Action item ->
Reproduce each of the entries that follow, exactly.

Provided data ->
★ ★ ★
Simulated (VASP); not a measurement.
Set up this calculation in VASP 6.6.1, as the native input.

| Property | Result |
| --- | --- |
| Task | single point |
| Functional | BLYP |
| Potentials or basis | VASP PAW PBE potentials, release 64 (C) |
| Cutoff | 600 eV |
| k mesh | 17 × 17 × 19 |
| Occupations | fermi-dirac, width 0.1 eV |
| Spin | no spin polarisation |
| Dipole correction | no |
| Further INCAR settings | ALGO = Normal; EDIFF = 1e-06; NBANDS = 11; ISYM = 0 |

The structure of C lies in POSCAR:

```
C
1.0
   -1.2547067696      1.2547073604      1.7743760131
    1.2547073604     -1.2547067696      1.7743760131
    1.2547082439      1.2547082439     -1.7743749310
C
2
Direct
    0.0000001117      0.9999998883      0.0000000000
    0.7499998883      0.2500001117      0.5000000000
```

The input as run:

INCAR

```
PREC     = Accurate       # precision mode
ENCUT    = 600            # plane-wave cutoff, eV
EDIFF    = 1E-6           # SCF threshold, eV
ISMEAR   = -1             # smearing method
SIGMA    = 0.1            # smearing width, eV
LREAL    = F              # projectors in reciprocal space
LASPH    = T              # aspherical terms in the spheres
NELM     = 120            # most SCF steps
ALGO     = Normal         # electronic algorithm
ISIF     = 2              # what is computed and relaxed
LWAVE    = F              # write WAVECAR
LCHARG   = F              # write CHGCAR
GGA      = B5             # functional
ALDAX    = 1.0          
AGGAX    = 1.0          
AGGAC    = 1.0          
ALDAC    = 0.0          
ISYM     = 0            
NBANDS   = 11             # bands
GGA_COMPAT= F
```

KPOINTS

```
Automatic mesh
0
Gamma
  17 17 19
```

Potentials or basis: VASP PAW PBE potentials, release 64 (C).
★ ★ ★

Written solution ->
Simulated (VASP); not a measurement.
Set up this calculation in VASP 6.6.1, as the native input.

| Property | Result |
| --- | --- |
| Task | single point |
| Functional | BLYP |
| Potentials or basis | VASP PAW PBE potentials, release 64 (C) |
| Cutoff | 600 eV |
| k mesh | 17 × 17 × 19 |
| Occupations | fermi-dirac, width 0.1 eV |
| Spin | no spin polarisation |
| Dipole correction | no |
| Further INCAR settings | ALGO = Normal; EDIFF = 1e-06; NBANDS = 11; ISYM = 0 |

The structure of C lies in POSCAR:

```
C
1.0
   -1.2547067696      1.2547073604      1.7743760131
    1.2547073604     -1.2547067696      1.7743760131
    1.2547082439      1.2547082439     -1.7743749310
C
2
Direct
    0.0000001117      0.9999998883      0.0000000000
    0.7499998883      0.2500001117      0.5000000000
```

The input as run:

INCAR

```
PREC     = Accurate       # precision mode
ENCUT    = 600            # plane-wave cutoff, eV
EDIFF    = 1E-6           # SCF threshold, eV
ISMEAR   = -1             # smearing method
SIGMA    = 0.1            # smearing width, eV
LREAL    = F              # projectors in reciprocal space
LASPH    = T              # aspherical terms in the spheres
NELM     = 120            # most SCF steps
ALGO     = Normal         # electronic algorithm
ISIF     = 2              # what is computed and relaxed
LWAVE    = F              # write WAVECAR
LCHARG   = F              # write CHGCAR
GGA      = B5             # functional
ALDAX    = 1.0          
AGGAX    = 1.0          
AGGAC    = 1.0          
ALDAC    = 0.0          
ISYM     = 0            
NBANDS   = 11             # bands
GGA_COMPAT= F
```

KPOINTS

```
Automatic mesh
0
Gamma
  17 17 19
```

Potentials or basis: VASP PAW PBE potentials, release 64 (C).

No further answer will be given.